• • •
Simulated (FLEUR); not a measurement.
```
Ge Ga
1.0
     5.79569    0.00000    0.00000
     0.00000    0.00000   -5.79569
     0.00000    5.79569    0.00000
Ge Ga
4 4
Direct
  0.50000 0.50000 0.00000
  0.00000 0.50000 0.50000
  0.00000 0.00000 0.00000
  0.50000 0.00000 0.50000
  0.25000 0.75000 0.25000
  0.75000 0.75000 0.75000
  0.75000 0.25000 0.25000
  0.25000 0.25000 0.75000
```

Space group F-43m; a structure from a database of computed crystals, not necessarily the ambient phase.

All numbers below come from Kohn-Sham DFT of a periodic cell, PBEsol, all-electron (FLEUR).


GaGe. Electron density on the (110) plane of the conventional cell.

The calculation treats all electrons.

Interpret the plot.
• • •

Reproduce the records above in full, without altering a single character.

Simulated (FLEUR); not a measurement.
```
Ge Ga
1.0
     5.79569    0.00000    0.00000
     0.00000    0.00000   -5.79569
     0.00000    5.79569    0.00000
Ge Ga
4 4
Direct
  0.50000 0.50000 0.00000
  0.00000 0.50000 0.50000
  0.00000 0.00000 0.00000
  0.50000 0.00000 0.50000
  0.25000 0.75000 0.25000
  0.75000 0.75000 0.75000
  0.75000 0.25000 0.25000
  0.25000 0.25000 0.75000
```

Space group F-43m; a structure from a database of computed crystals, not necessarily the ambient phase.

All numbers below come from Kohn-Sham DFT of a periodic cell, PBEsol, all-electron (FLEUR).


GaGe. Electron density on the (110) plane of the conventional cell.

The calculation treats all electrons.

Interpret the plot.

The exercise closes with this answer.